** Extracted material follows **
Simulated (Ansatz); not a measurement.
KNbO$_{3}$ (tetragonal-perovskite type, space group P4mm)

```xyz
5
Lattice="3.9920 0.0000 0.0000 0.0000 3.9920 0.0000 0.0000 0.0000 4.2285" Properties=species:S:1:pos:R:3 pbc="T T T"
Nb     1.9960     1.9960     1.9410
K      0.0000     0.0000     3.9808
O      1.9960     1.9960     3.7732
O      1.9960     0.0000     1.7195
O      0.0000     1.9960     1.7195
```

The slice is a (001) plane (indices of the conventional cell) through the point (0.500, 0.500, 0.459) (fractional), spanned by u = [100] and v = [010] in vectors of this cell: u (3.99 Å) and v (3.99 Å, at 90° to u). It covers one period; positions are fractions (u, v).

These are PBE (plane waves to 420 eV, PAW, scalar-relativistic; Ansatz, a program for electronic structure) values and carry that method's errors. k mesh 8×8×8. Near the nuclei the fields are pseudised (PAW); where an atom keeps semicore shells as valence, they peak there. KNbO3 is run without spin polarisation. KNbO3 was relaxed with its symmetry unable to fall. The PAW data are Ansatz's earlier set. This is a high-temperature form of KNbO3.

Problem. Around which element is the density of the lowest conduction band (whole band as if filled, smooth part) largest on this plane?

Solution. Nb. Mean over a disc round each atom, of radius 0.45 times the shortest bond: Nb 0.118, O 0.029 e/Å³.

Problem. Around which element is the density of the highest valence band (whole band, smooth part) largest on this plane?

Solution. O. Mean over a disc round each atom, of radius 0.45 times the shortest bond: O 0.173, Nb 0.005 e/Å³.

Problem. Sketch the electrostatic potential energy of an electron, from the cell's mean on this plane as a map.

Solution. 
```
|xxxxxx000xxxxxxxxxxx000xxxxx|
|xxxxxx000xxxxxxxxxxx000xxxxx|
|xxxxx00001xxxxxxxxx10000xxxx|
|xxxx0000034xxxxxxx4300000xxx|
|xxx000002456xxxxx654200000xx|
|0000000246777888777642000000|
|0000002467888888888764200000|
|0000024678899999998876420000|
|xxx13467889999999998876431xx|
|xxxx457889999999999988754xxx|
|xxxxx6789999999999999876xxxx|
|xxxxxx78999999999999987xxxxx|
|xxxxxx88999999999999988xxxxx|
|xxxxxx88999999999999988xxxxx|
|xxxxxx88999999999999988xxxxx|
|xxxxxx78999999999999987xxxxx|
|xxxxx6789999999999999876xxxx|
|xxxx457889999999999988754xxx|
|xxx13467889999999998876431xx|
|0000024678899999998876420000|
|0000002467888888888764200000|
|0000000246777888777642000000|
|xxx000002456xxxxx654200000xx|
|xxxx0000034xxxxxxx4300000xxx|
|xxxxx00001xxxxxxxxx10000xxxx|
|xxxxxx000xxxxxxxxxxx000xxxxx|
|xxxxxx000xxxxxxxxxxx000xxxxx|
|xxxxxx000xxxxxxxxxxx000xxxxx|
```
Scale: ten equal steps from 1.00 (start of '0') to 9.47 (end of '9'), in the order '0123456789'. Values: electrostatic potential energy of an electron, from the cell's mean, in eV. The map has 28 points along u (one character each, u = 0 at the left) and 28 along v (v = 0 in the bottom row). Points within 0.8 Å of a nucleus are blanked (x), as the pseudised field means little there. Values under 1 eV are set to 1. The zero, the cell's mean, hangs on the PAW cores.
** End of Extracted material **

**Assignment**
Please transcribe the records exactly from their first line through the line holding "The slice is", and leave out all others.

**Task solution**
Simulated (Ansatz); not a measurement.
KNbO$_{3}$ (tetragonal-perovskite type, space group P4mm)

```xyz
5
Lattice="3.9920 0.0000 0.0000 0.0000 3.9920 0.0000 0.0000 0.0000 4.2285" Properties=species:S:1:pos:R:3 pbc="T T T"
Nb     1.9960     1.9960     1.9410
K      0.0000     0.0000     3.9808
O      1.9960     1.9960     3.7732
O      1.9960     0.0000     1.7195
O      0.0000     1.9960     1.7195
```

The slice is a (001) plane (indices of the conventional cell) through the point (0.500, 0.500, 0.459) (fractional), spanned by u = [100] and v = [010] in vectors of this cell: u (3.99 Å) and v (3.99 Å, at 90° to u). It covers one period; positions are fractions (u, v).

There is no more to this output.